- _EXCERPTED RECORDS_
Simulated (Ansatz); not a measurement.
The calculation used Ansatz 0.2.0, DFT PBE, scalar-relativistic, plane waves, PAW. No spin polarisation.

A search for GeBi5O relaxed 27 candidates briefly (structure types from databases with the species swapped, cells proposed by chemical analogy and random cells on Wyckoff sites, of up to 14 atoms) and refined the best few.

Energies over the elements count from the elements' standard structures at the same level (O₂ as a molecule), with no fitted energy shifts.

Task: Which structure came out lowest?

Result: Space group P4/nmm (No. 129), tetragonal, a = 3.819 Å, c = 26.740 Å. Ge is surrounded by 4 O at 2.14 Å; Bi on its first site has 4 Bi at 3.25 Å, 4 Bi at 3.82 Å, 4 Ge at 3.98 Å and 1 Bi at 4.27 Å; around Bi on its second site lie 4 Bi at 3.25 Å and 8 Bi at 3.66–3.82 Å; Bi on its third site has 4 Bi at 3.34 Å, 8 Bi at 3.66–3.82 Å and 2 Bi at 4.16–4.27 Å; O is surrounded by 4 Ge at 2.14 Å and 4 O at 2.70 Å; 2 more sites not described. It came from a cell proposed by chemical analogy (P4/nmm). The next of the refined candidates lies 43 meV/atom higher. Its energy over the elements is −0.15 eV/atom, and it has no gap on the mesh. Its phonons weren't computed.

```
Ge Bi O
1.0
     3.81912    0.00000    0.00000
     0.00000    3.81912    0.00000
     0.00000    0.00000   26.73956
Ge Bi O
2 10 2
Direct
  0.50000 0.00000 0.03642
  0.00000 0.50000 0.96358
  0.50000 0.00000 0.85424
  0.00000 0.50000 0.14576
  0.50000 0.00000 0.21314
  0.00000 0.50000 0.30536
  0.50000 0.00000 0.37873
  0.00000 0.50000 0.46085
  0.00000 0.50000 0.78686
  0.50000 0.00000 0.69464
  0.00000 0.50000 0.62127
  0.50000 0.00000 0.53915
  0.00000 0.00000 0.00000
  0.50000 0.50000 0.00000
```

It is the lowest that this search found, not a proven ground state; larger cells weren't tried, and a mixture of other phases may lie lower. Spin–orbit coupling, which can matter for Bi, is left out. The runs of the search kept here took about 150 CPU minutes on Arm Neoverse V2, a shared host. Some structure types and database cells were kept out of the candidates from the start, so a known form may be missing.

- _ACTIVITY_
What is needed is an exact copy of the entries from their first line down to the line with "The calculation used", that line included, and nothing beyond it.

- _EXERCISE SOLUTION_
Simulated (Ansatz); not a measurement.
The calculation used Ansatz 0.2.0, DFT PBE, scalar-relativistic, plane waves, PAW. No spin polarisation.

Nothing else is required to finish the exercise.